--- Data Enclosed Below ---

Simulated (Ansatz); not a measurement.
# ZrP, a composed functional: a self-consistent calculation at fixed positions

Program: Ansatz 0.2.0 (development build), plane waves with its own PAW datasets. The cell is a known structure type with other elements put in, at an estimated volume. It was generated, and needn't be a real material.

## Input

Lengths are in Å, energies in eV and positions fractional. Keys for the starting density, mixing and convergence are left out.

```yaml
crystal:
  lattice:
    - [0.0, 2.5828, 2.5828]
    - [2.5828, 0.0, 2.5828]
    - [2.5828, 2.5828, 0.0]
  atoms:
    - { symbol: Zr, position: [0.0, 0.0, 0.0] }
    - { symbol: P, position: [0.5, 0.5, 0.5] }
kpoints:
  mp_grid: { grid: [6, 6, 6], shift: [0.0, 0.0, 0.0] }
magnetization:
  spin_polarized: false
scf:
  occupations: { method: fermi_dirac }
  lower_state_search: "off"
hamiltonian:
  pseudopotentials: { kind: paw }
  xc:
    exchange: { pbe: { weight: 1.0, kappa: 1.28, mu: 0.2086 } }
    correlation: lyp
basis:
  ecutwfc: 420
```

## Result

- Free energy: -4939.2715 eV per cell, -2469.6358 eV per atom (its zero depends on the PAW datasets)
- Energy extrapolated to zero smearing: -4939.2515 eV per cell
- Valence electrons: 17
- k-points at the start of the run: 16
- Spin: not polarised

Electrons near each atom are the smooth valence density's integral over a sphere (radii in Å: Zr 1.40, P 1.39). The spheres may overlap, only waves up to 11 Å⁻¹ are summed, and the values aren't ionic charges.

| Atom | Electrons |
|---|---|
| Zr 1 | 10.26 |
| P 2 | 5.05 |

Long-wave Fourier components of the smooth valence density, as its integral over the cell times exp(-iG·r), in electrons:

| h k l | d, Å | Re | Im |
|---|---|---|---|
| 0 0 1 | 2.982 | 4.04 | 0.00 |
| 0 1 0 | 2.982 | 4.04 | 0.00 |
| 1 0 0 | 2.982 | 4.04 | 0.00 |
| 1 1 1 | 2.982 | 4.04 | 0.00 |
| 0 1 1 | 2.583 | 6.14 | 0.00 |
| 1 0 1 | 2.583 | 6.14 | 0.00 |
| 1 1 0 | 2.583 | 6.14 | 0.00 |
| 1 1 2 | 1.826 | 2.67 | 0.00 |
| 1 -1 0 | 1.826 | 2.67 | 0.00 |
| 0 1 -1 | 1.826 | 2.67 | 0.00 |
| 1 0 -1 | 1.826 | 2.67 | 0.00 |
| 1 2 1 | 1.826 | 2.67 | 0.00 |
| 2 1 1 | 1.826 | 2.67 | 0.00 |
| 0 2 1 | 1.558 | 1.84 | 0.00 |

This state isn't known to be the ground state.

--- End of Enclosed Data ---

• [Work task] Retype the entries above exactly, but only from the line containing "- k-points at the start of the run: 16" through the line containing "1.84 | 0.00 |", both included.

• [Reply]
- k-points at the start of the run: 16
- Spin: not polarised

Electrons near each atom are the smooth valence density's integral over a sphere (radii in Å: Zr 1.40, P 1.39). The spheres may overlap, only waves up to 11 Å⁻¹ are summed, and the values aren't ionic charges.

| Atom | Electrons |
|---|---|
| Zr 1 | 10.26 |
| P 2 | 5.05 |

Long-wave Fourier components of the smooth valence density, as its integral over the cell times exp(-iG·r), in electrons:

| h k l | d, Å | Re | Im |
|---|---|---|---|
| 0 0 1 | 2.982 | 4.04 | 0.00 |
| 0 1 0 | 2.982 | 4.04 | 0.00 |
| 1 0 0 | 2.982 | 4.04 | 0.00 |
| 1 1 1 | 2.982 | 4.04 | 0.00 |
| 0 1 1 | 2.583 | 6.14 | 0.00 |
| 1 0 1 | 2.583 | 6.14 | 0.00 |
| 1 1 0 | 2.583 | 6.14 | 0.00 |
| 1 1 2 | 1.826 | 2.67 | 0.00 |
| 1 -1 0 | 1.826 | 2.67 | 0.00 |
| 0 1 -1 | 1.826 | 2.67 | 0.00 |
| 1 0 -1 | 1.826 | 2.67 | 0.00 |
| 1 2 1 | 1.826 | 2.67 | 0.00 |
| 2 1 1 | 1.826 | 2.67 | 0.00 |
| 0 2 1 | 1.558 | 1.84 | 0.00 |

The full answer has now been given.